(Information supplied):
______________________________
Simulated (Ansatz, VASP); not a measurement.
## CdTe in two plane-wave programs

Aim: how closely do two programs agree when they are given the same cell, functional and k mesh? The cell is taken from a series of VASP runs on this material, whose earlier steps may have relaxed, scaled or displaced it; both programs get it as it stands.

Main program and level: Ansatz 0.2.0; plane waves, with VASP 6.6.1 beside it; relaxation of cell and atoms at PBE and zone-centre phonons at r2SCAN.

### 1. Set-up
______________________________

Print the records above once again, exactly as written.

Simulated (Ansatz, VASP); not a measurement.
## CdTe in two plane-wave programs

Aim: how closely do two programs agree when they are given the same cell, functional and k mesh? The cell is taken from a series of VASP runs on this material, whose earlier steps may have relaxed, scaled or displaced it; both programs get it as it stands.

Main program and level: Ansatz 0.2.0; plane waves, with VASP 6.6.1 beside it; relaxation of cell and atoms at PBE and zone-centre phonons at r2SCAN.

### 1. Set-up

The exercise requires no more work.